------------------------------------
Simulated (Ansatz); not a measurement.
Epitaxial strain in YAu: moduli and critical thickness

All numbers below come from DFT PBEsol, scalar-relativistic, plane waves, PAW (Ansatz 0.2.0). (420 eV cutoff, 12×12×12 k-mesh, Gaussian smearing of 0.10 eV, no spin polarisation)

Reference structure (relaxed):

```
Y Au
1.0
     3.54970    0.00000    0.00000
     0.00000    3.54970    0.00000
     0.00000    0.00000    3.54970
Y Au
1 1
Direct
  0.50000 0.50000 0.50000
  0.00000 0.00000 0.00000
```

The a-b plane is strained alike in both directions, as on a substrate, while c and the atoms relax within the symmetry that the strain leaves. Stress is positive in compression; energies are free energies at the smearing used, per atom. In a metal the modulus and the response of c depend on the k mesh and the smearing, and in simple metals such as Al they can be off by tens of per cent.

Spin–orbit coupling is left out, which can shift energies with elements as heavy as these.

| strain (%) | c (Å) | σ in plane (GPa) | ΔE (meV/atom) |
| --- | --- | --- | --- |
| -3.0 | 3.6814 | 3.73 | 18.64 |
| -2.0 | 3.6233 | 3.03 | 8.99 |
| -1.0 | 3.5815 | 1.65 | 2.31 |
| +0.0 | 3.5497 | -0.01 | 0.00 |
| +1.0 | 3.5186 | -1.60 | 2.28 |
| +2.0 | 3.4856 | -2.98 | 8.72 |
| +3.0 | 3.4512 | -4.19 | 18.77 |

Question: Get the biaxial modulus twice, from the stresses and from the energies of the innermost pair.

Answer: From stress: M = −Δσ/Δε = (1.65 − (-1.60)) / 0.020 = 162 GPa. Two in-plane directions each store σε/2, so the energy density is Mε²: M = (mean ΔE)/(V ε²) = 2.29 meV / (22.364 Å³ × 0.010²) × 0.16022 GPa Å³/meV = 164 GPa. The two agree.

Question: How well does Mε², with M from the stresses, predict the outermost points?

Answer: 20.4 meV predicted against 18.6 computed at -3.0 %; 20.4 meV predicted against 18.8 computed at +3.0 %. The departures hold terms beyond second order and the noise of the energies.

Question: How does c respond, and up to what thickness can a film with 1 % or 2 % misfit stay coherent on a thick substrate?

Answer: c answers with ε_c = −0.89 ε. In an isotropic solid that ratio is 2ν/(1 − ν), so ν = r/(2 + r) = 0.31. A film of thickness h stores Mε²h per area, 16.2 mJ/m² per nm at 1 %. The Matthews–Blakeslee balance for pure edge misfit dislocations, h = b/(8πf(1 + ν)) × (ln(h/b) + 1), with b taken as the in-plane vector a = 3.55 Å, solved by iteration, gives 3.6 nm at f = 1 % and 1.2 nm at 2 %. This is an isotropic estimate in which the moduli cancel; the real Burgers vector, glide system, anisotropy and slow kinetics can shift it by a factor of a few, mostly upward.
------------------------------------

WORK ITEM: Begin with the first line of the data above and, please, print each line exactly until you have printed the line containing "3.03 | 8.99 |"; print nothing else.

PROBLEM SOLUTION:
Simulated (Ansatz); not a measurement.
Epitaxial strain in YAu: moduli and critical thickness

All numbers below come from DFT PBEsol, scalar-relativistic, plane waves, PAW (Ansatz 0.2.0). (420 eV cutoff, 12×12×12 k-mesh, Gaussian smearing of 0.10 eV, no spin polarisation)

Reference structure (relaxed):

```
Y Au
1.0
     3.54970    0.00000    0.00000
     0.00000    3.54970    0.00000
     0.00000    0.00000    3.54970
Y Au
1 1
Direct
  0.50000 0.50000 0.50000
  0.00000 0.00000 0.00000
```

The a-b plane is strained alike in both directions, as on a substrate, while c and the atoms relax within the symmetry that the strain leaves. Stress is positive in compression; energies are free energies at the smearing used, per atom. In a metal the modulus and the response of c depend on the k mesh and the smearing, and in simple metals such as Al they can be off by tens of per cent.

Spin–orbit coupling is left out, which can shift energies with elements as heavy as these.

| strain (%) | c (Å) | σ in plane (GPa) | ΔE (meV/atom) |
| --- | --- | --- | --- |
| -3.0 | 3.6814 | 3.73 | 18.64 |
| -2.0 | 3.6233 | 3.03 | 8.99 |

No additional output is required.